* **WORK INSTRUCTION**
In the records that follow, the lines from the one containing "A diatomic species, drawn" to the one containing "Give the equilibrium", inclusive, are to be given again exactly.

* **DATA SHOWN**
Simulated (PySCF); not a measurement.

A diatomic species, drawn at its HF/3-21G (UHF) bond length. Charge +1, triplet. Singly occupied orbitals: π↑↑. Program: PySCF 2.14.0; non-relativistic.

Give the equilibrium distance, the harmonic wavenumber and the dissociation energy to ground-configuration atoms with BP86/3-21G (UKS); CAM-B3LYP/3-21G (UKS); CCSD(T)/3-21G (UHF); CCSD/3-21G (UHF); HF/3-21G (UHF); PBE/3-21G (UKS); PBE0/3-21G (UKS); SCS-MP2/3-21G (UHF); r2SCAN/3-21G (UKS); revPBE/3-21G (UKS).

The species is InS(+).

* **WRITTEN RESPONSE**
A diatomic species, drawn at its HF/3-21G (UHF) bond length. Charge +1, triplet. Singly occupied orbitals: π↑↑. Program: PySCF 2.14.0; non-relativistic.

Give the equilibrium distance, the harmonic wavenumber and the dissociation energy to ground-configuration atoms with BP86/3-21G (UKS); CAM-B3LYP/3-21G (UKS); CCSD(T)/3-21G (UHF); CCSD/3-21G (UHF); HF/3-21G (UHF); PBE/3-21G (UKS); PBE0/3-21G (UKS); SCS-MP2/3-21G (UHF); r2SCAN/3-21G (UKS); revPBE/3-21G (UKS).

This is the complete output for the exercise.